WORK REQUEST: Give an exact copy of the lines from the beginning of the listing below to the "Bond lengths: Si1–F2" line, inclusive.

GIVEN RECORDS:
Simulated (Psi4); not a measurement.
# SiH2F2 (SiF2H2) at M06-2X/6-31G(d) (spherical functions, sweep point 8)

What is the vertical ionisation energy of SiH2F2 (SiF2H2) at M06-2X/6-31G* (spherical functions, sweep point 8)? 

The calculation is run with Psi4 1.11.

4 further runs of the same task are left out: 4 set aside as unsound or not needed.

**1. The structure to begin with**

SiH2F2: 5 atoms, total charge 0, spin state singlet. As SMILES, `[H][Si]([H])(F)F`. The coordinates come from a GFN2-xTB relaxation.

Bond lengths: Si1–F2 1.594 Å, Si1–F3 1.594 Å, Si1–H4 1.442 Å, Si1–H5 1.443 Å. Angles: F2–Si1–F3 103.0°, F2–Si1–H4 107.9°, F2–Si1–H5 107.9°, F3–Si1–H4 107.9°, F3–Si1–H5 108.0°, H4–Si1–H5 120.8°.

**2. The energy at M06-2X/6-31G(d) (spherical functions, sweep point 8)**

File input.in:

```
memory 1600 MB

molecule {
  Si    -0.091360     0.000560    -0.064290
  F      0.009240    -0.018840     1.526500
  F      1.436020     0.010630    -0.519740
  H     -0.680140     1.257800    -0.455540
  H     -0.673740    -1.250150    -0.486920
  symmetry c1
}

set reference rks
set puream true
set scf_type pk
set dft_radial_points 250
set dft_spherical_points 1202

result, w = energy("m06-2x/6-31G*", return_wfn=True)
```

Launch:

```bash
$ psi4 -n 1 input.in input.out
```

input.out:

EXPECTED ANSWER:
Simulated (Psi4); not a measurement.
# SiH2F2 (SiF2H2) at M06-2X/6-31G(d) (spherical functions, sweep point 8)

What is the vertical ionisation energy of SiH2F2 (SiF2H2) at M06-2X/6-31G* (spherical functions, sweep point 8)? 

The calculation is run with Psi4 1.11.

4 further runs of the same task are left out: 4 set aside as unsound or not needed.

**1. The structure to begin with**

SiH2F2: 5 atoms, total charge 0, spin state singlet. As SMILES, `[H][Si]([H])(F)F`. The coordinates come from a GFN2-xTB relaxation.

Bond lengths: Si1–F2 1.594 Å, Si1–F3 1.594 Å, Si1–H4 1.442 Å, Si1–H5 1.443 Å. Angles: F2–Si1–F3 103.0°, F2–Si1–H4 107.9°, F2–Si1–H5 107.9°, F3–Si1–H4 107.9°, F3–Si1–H5 108.0°, H4–Si1–H5 120.8°.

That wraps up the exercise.